Information:
━━━━
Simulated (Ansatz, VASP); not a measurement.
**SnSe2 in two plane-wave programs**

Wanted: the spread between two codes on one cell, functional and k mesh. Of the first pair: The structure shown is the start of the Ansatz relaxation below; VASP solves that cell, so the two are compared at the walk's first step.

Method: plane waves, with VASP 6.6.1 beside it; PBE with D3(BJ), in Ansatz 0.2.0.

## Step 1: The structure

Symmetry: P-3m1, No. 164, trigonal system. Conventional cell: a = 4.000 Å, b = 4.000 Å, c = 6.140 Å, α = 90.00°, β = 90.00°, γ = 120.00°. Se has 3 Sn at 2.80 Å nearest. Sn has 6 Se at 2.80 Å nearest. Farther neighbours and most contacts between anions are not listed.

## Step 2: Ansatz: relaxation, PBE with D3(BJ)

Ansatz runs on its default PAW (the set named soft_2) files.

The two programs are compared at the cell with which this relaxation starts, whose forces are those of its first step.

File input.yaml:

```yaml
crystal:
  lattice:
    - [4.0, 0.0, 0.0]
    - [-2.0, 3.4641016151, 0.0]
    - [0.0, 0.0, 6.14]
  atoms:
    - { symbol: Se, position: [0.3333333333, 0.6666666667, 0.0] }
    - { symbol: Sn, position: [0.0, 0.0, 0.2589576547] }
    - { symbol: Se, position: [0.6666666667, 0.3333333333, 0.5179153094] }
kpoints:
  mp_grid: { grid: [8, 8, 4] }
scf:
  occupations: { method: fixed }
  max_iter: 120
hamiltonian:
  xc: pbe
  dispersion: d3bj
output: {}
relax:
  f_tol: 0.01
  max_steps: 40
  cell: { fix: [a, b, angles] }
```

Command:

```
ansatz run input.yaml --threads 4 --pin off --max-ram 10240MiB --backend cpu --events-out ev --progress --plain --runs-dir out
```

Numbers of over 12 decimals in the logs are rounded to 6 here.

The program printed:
━━━━

Required action: Starting at the line that has "Wanted: the spread" in the records above, restate word for word every line until the one that has "Numbers of over", and include that one as well.

Written reply:
Wanted: the spread between two codes on one cell, functional and k mesh. Of the first pair: The structure shown is the start of the Ansatz relaxation below; VASP solves that cell, so the two are compared at the walk's first step.

Method: plane waves, with VASP 6.6.1 beside it; PBE with D3(BJ), in Ansatz 0.2.0.

## Step 1: The structure

Symmetry: P-3m1, No. 164, trigonal system. Conventional cell: a = 4.000 Å, b = 4.000 Å, c = 6.140 Å, α = 90.00°, β = 90.00°, γ = 120.00°. Se has 3 Sn at 2.80 Å nearest. Sn has 6 Se at 2.80 Å nearest. Farther neighbours and most contacts between anions are not listed.

## Step 2: Ansatz: relaxation, PBE with D3(BJ)

Ansatz runs on its default PAW (the set named soft_2) files.

The two programs are compared at the cell with which this relaxation starts, whose forces are those of its first step.

File input.yaml:

```yaml
crystal:
  lattice:
    - [4.0, 0.0, 0.0]
    - [-2.0, 3.4641016151, 0.0]
    - [0.0, 0.0, 6.14]
  atoms:
    - { symbol: Se, position: [0.3333333333, 0.6666666667, 0.0] }
    - { symbol: Sn, position: [0.0, 0.0, 0.2589576547] }
    - { symbol: Se, position: [0.6666666667, 0.3333333333, 0.5179153094] }
kpoints:
  mp_grid: { grid: [8, 8, 4] }
scf:
  occupations: { method: fixed }
  max_iter: 120
hamiltonian:
  xc: pbe
  dispersion: d3bj
output: {}
relax:
  f_tol: 0.01
  max_steps: 40
  cell: { fix: [a, b, angles] }
```

Command:

```
ansatz run input.yaml --threads 4 --pin off --max-ram 10240MiB --backend cpu --events-out ev --progress --plain --runs-dir out
```

Numbers of over 12 decimals in the logs are rounded to 6 here.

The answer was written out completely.